────────────────────────────────────────

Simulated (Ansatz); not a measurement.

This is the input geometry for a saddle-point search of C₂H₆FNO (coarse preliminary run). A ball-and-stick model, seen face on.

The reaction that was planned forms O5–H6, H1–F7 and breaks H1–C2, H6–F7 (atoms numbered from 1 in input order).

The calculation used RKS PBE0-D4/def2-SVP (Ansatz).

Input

────────────────────────────────────────

§ ASSIGNMENT:
One exact transcript of the whole listing is the expected answer.

§ YOUR SOLUTION:
Simulated (Ansatz); not a measurement.

This is the input geometry for a saddle-point search of C₂H₆FNO (coarse preliminary run). A ball-and-stick model, seen face on.

The reaction that was planned forms O5–H6, H1–F7 and breaks H1–C2, H6–F7 (atoms numbered from 1 in input order).

The calculation used RKS PBE0-D4/def2-SVP (Ansatz).

Input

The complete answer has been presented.